───

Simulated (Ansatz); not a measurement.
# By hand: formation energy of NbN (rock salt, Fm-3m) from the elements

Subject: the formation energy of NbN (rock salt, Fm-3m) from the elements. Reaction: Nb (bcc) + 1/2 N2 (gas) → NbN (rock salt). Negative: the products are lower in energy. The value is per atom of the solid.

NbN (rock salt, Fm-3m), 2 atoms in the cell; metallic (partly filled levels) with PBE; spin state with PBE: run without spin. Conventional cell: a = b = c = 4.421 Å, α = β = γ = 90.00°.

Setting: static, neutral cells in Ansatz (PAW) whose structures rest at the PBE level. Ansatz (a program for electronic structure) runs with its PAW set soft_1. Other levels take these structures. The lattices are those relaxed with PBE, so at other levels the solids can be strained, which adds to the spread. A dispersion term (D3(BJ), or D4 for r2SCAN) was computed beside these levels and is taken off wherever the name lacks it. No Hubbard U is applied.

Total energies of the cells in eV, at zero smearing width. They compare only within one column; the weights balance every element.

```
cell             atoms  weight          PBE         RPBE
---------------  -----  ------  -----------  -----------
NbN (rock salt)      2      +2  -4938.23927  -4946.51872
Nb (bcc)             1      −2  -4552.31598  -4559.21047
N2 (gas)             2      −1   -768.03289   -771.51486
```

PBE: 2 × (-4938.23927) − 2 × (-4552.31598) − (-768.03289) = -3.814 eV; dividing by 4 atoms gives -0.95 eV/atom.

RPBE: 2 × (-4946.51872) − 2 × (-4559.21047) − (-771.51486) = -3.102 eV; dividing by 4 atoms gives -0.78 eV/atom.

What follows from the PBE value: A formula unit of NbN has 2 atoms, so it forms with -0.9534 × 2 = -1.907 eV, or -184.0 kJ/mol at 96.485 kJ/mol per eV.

───

▶ **Requirement**:
Write out exactly the lines that fall from the line with "Subject: the formation" to the line with "NbN (rock salt, Fm-3m), 2" in the records above, keeping both ends.

▶ **Response area**:
Subject: the formation energy of NbN (rock salt, Fm-3m) from the elements. Reaction: Nb (bcc) + 1/2 N2 (gas) → NbN (rock salt). Negative: the products are lower in energy. The value is per atom of the solid.

NbN (rock salt, Fm-3m), 2 atoms in the cell; metallic (partly filled levels) with PBE; spin state with PBE: run without spin. Conventional cell: a = b = c = 4.421 Å, α = β = γ = 90.00°.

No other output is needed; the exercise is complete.